Given information
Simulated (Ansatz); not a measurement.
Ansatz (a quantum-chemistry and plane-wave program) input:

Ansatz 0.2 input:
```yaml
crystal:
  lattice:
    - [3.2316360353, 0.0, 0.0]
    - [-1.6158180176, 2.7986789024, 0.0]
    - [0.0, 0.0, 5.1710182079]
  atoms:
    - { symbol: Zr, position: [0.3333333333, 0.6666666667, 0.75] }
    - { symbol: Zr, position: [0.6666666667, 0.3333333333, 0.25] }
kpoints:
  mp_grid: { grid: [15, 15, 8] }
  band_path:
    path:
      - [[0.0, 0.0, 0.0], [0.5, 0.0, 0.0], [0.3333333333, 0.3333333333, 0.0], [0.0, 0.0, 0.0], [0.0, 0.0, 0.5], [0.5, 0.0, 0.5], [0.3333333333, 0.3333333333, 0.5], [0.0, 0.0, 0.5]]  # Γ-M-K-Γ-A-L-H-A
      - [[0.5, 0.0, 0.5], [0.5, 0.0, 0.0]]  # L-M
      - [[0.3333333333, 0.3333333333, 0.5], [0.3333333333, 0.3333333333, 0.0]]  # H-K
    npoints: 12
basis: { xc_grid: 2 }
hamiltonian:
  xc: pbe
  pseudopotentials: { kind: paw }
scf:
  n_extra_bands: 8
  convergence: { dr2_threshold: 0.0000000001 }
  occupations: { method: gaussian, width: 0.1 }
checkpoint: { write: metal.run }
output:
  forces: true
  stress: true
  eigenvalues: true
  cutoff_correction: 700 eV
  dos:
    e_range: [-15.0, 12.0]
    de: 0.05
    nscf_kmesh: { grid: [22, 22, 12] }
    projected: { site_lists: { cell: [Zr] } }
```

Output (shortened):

Work request
Your reply should consist of the records, copied exactly.

Task answer
Simulated (Ansatz); not a measurement.
Ansatz (a quantum-chemistry and plane-wave program) input:

Ansatz 0.2 input:
```yaml
crystal:
  lattice:
    - [3.2316360353, 0.0, 0.0]
    - [-1.6158180176, 2.7986789024, 0.0]
    - [0.0, 0.0, 5.1710182079]
  atoms:
    - { symbol: Zr, position: [0.3333333333, 0.6666666667, 0.75] }
    - { symbol: Zr, position: [0.6666666667, 0.3333333333, 0.25] }
kpoints:
  mp_grid: { grid: [15, 15, 8] }
  band_path:
    path:
      - [[0.0, 0.0, 0.0], [0.5, 0.0, 0.0], [0.3333333333, 0.3333333333, 0.0], [0.0, 0.0, 0.0], [0.0, 0.0, 0.5], [0.5, 0.0, 0.5], [0.3333333333, 0.3333333333, 0.5], [0.0, 0.0, 0.5]]  # Γ-M-K-Γ-A-L-H-A
      - [[0.5, 0.0, 0.5], [0.5, 0.0, 0.0]]  # L-M
      - [[0.3333333333, 0.3333333333, 0.5], [0.3333333333, 0.3333333333, 0.0]]  # H-K
    npoints: 12
basis: { xc_grid: 2 }
hamiltonian:
  xc: pbe
  pseudopotentials: { kind: paw }
scf:
  n_extra_bands: 8
  convergence: { dr2_threshold: 0.0000000001 }
  occupations: { method: gaussian, width: 0.1 }
checkpoint: { write: metal.run }
output:
  forces: true
  stress: true
  eigenvalues: true
  cutoff_correction: 700 eV
  dos:
    e_range: [-15.0, 12.0]
    de: 0.05
    nscf_kmesh: { grid: [22, 22, 12] }
    projected: { site_lists: { cell: [Zr] } }
```

Output (shortened):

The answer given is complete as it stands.